:: Material shown ::
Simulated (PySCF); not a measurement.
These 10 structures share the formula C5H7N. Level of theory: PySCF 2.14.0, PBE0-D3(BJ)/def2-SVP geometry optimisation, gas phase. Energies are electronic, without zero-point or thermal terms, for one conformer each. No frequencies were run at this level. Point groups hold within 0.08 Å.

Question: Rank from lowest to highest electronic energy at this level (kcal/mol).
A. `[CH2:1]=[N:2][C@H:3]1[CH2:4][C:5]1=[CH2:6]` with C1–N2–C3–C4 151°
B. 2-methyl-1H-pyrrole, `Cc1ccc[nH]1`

:: Assignment ::
With nothing omitted, set down all of the records again.

:: Written response ::
Simulated (PySCF); not a measurement.
These 10 structures share the formula C5H7N. Level of theory: PySCF 2.14.0, PBE0-D3(BJ)/def2-SVP geometry optimisation, gas phase. Energies are electronic, without zero-point or thermal terms, for one conformer each. No frequencies were run at this level. Point groups hold within 0.08 Å.

Question: Rank from lowest to highest electronic energy at this level (kcal/mol).
A. `[CH2:1]=[N:2][C@H:3]1[CH2:4][C:5]1=[CH2:6]` with C1–N2–C3–C4 151°
B. 2-methyl-1H-pyrrole, `Cc1ccc[nH]1`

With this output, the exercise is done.